■ **Work request**:
Extract each line of the data and write it out again exactly.

■ **Source data**:
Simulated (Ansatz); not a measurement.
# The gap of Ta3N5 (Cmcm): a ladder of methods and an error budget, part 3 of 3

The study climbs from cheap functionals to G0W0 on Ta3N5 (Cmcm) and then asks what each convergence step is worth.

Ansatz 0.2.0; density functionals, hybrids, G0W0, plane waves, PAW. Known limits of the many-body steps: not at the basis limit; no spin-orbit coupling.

■ **Task result**:
Simulated (Ansatz); not a measurement.
# The gap of Ta3N5 (Cmcm): a ladder of methods and an error budget, part 3 of 3

The study climbs from cheap functionals to G0W0 on Ta3N5 (Cmcm) and then asks what each convergence step is worth.

Ansatz 0.2.0; density functionals, hybrids, G0W0, plane waves, PAW. Known limits of the many-body steps: not at the basis limit; no spin-orbit coupling.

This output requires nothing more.